• **WORK INSTRUCTION**:
Repeat the listing below in full, keeping every character as it is.

═══ DATASET RECORDS

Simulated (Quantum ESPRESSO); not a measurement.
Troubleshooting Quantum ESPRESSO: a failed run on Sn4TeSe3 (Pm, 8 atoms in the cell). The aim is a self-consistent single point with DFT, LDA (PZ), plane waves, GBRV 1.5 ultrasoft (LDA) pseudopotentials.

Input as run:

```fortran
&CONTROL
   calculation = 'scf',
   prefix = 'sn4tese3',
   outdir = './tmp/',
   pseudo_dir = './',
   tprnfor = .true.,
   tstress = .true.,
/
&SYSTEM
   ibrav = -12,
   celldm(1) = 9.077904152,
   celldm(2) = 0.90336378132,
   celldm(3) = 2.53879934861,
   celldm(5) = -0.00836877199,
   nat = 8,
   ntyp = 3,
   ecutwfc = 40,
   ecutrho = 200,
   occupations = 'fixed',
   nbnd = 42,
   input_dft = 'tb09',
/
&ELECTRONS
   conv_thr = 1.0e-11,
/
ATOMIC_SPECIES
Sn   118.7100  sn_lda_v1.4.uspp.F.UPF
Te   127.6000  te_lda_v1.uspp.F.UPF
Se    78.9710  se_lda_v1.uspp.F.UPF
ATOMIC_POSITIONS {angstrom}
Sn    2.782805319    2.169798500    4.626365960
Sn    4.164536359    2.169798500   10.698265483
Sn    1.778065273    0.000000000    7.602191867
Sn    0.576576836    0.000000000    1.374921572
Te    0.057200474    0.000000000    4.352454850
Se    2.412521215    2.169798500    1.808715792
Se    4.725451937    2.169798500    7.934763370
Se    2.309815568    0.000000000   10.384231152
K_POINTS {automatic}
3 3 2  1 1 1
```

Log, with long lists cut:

══════

• **REPLY**:
Simulated (Quantum ESPRESSO); not a measurement.
Troubleshooting Quantum ESPRESSO: a failed run on Sn4TeSe3 (Pm, 8 atoms in the cell). The aim is a self-consistent single point with DFT, LDA (PZ), plane waves, GBRV 1.5 ultrasoft (LDA) pseudopotentials.

Input as run:

```fortran
&CONTROL
   calculation = 'scf',
   prefix = 'sn4tese3',
   outdir = './tmp/',
   pseudo_dir = './',
   tprnfor = .true.,
   tstress = .true.,
/
&SYSTEM
   ibrav = -12,
   celldm(1) = 9.077904152,
   celldm(2) = 0.90336378132,
   celldm(3) = 2.53879934861,
   celldm(5) = -0.00836877199,
   nat = 8,
   ntyp = 3,
   ecutwfc = 40,
   ecutrho = 200,
   occupations = 'fixed',
   nbnd = 42,
   input_dft = 'tb09',
/
&ELECTRONS
   conv_thr = 1.0e-11,
/
ATOMIC_SPECIES
Sn   118.7100  sn_lda_v1.4.uspp.F.UPF
Te   127.6000  te_lda_v1.uspp.F.UPF
Se    78.9710  se_lda_v1.uspp.F.UPF
ATOMIC_POSITIONS {angstrom}
Sn    2.782805319    2.169798500    4.626365960
Sn    4.164536359    2.169798500   10.698265483
Sn    1.778065273    0.000000000    7.602191867
Sn    0.576576836    0.000000000    1.374921572
Te    0.057200474    0.000000000    4.352454850
Se    2.412521215    2.169798500    1.808715792
Se    4.725451937    2.169798500    7.934763370
Se    2.309815568    0.000000000   10.384231152
K_POINTS {automatic}
3 3 2  1 1 1
```

Log, with long lists cut:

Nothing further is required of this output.